_Exercise_
Below are records; reproduce exactly the lines from the first through the one containing "- Valence electrons: 92".

------ Data to examine

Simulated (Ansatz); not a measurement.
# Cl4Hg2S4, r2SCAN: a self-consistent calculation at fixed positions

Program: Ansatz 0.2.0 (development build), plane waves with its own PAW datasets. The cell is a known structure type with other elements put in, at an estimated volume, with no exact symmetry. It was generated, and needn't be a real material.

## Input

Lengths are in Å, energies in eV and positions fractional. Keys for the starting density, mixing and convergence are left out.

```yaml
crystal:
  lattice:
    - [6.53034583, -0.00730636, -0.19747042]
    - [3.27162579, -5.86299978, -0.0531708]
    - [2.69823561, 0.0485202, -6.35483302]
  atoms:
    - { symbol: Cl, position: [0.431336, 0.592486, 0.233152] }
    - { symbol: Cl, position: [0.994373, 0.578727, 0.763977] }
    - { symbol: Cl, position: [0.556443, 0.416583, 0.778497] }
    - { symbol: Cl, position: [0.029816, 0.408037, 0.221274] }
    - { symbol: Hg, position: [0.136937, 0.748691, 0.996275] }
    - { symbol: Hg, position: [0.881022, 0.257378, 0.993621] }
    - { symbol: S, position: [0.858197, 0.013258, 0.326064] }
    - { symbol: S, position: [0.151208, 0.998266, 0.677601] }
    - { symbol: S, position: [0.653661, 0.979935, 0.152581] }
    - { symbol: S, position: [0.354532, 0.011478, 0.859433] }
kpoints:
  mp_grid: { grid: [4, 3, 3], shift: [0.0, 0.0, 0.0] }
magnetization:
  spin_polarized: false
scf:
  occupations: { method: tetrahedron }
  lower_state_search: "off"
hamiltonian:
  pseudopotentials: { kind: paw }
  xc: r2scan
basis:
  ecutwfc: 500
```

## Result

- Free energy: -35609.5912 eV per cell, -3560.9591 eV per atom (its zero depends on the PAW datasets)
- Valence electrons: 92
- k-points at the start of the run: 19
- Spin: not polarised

------------

_Solution_
Simulated (Ansatz); not a measurement.
# Cl4Hg2S4, r2SCAN: a self-consistent calculation at fixed positions

Program: Ansatz 0.2.0 (development build), plane waves with its own PAW datasets. The cell is a known structure type with other elements put in, at an estimated volume, with no exact symmetry. It was generated, and needn't be a real material.

## Input

Lengths are in Å, energies in eV and positions fractional. Keys for the starting density, mixing and convergence are left out.

```yaml
crystal:
  lattice:
    - [6.53034583, -0.00730636, -0.19747042]
    - [3.27162579, -5.86299978, -0.0531708]
    - [2.69823561, 0.0485202, -6.35483302]
  atoms:
    - { symbol: Cl, position: [0.431336, 0.592486, 0.233152] }
    - { symbol: Cl, position: [0.994373, 0.578727, 0.763977] }
    - { symbol: Cl, position: [0.556443, 0.416583, 0.778497] }
    - { symbol: Cl, position: [0.029816, 0.408037, 0.221274] }
    - { symbol: Hg, position: [0.136937, 0.748691, 0.996275] }
    - { symbol: Hg, position: [0.881022, 0.257378, 0.993621] }
    - { symbol: S, position: [0.858197, 0.013258, 0.326064] }
    - { symbol: S, position: [0.151208, 0.998266, 0.677601] }
    - { symbol: S, position: [0.653661, 0.979935, 0.152581] }
    - { symbol: S, position: [0.354532, 0.011478, 0.859433] }
kpoints:
  mp_grid: { grid: [4, 3, 3], shift: [0.0, 0.0, 0.0] }
magnetization:
  spin_polarized: false
scf:
  occupations: { method: tetrahedron }
  lower_state_search: "off"
hamiltonian:
  pseudopotentials: { kind: paw }
  xc: r2scan
basis:
  ecutwfc: 500
```

## Result

- Free energy: -35609.5912 eV per cell, -3560.9591 eV per atom (its zero depends on the PAW datasets)
- Valence electrons: 92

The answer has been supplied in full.